__WORK REQUEST__. Repeat each entry exactly.

::::

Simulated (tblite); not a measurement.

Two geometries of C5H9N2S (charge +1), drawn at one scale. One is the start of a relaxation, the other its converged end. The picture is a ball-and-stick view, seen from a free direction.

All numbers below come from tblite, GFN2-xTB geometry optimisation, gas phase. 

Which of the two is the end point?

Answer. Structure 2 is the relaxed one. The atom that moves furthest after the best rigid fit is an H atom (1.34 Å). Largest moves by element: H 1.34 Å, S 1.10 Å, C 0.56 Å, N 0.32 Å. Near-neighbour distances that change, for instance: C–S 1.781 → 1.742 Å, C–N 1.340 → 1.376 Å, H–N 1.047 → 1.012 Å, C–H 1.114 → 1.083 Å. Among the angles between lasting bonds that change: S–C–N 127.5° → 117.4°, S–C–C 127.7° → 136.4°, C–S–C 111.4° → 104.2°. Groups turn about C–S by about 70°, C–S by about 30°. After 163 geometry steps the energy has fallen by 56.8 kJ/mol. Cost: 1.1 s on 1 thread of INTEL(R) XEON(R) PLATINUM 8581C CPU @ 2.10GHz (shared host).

::::

__WRITTEN REPLY__.
Simulated (tblite); not a measurement.

Two geometries of C5H9N2S (charge +1), drawn at one scale. One is the start of a relaxation, the other its converged end. The picture is a ball-and-stick view, seen from a free direction.

All numbers below come from tblite, GFN2-xTB geometry optimisation, gas phase. 

Which of the two is the end point?

Answer. Structure 2 is the relaxed one. The atom that moves furthest after the best rigid fit is an H atom (1.34 Å). Largest moves by element: H 1.34 Å, S 1.10 Å, C 0.56 Å, N 0.32 Å. Near-neighbour distances that change, for instance: C–S 1.781 → 1.742 Å, C–N 1.340 → 1.376 Å, H–N 1.047 → 1.012 Å, C–H 1.114 → 1.083 Å. Among the angles between lasting bonds that change: S–C–N 127.5° → 117.4°, S–C–C 127.7° → 136.4°, C–S–C 111.4° → 104.2°. Groups turn about C–S by about 70°, C–S by about 30°. After 163 geometry steps the energy has fallen by 56.8 kJ/mol. Cost: 1.1 s on 1 thread of INTEL(R) XEON(R) PLATINUM 8581C CPU @ 2.10GHz (shared host).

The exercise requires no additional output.